* **WORK INSTRUCTION**:
Make an exact copy of the listing below.

* **DATA FOR REVIEW**:
▼▼▼

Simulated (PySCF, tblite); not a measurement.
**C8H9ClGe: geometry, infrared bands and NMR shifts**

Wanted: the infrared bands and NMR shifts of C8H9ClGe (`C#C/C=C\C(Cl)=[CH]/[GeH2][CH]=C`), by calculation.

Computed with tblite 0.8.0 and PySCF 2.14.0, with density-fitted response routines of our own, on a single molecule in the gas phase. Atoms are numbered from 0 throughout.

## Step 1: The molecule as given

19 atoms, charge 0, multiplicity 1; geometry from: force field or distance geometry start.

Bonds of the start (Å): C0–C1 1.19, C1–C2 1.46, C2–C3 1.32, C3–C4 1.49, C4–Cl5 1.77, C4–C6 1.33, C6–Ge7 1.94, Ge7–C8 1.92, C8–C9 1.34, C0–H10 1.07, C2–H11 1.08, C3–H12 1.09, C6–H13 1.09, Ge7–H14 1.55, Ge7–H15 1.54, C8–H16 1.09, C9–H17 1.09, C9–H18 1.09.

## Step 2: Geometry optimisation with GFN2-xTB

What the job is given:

▲▲▲

* **WRITTEN ANSWER**:
Simulated (PySCF, tblite); not a measurement.
**C8H9ClGe: geometry, infrared bands and NMR shifts**

Wanted: the infrared bands and NMR shifts of C8H9ClGe (`C#C/C=C\C(Cl)=[CH]/[GeH2][CH]=C`), by calculation.

Computed with tblite 0.8.0 and PySCF 2.14.0, with density-fitted response routines of our own, on a single molecule in the gas phase. Atoms are numbered from 0 throughout.

## Step 1: The molecule as given

19 atoms, charge 0, multiplicity 1; geometry from: force field or distance geometry start.

Bonds of the start (Å): C0–C1 1.19, C1–C2 1.46, C2–C3 1.32, C3–C4 1.49, C4–Cl5 1.77, C4–C6 1.33, C6–Ge7 1.94, Ge7–C8 1.92, C8–C9 1.34, C0–H10 1.07, C2–H11 1.08, C3–H12 1.09, C6–H13 1.09, Ge7–H14 1.55, Ge7–H15 1.54, C8–H16 1.09, C9–H17 1.09, C9–H18 1.09.

## Step 2: Geometry optimisation with GFN2-xTB

What the job is given:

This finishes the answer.